**Exercise**
Where the listing below reaches the line containing "Space group R-3m:H", start writing out lines exactly, and stop once the line containing "V₀ = 21.08 Å³ an atom and B₀ = 80 GPa." has been written.

+===+
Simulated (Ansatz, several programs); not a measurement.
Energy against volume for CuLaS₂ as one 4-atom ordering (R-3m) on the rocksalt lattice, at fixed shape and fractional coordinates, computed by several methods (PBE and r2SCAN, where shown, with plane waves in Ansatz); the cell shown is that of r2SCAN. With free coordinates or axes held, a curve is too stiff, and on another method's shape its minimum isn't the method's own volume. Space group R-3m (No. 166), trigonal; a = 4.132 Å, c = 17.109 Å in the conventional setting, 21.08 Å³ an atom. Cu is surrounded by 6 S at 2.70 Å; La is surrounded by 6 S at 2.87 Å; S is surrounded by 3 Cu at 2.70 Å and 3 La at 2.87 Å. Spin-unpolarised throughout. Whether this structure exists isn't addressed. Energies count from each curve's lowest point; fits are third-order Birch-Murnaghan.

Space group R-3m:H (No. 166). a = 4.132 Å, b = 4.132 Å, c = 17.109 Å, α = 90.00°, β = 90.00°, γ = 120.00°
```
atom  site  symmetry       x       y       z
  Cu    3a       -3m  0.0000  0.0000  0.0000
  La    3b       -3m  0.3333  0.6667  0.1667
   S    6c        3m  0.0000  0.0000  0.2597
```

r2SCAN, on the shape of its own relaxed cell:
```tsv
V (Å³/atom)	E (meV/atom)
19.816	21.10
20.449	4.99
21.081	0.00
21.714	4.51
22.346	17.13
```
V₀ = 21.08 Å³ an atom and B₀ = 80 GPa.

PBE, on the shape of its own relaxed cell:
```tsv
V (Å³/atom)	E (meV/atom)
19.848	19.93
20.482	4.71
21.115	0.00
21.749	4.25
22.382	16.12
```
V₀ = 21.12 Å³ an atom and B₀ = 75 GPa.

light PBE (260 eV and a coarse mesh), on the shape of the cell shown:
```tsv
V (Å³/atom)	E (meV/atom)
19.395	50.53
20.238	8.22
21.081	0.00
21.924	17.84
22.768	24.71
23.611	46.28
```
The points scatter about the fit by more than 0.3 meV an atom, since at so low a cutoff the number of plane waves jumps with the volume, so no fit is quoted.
+===+

**Exercise result**
Space group R-3m:H (No. 166). a = 4.132 Å, b = 4.132 Å, c = 17.109 Å, α = 90.00°, β = 90.00°, γ = 120.00°
```
atom  site  symmetry       x       y       z
  Cu    3a       -3m  0.0000  0.0000  0.0000
  La    3b       -3m  0.3333  0.6667  0.1667
   S    6c        3m  0.0000  0.0000  0.2597
```

r2SCAN, on the shape of its own relaxed cell:
```tsv
V (Å³/atom)	E (meV/atom)
19.816	21.10
20.449	4.99
21.081	0.00
21.714	4.51
22.346	17.13
```
V₀ = 21.08 Å³ an atom and B₀ = 80 GPa.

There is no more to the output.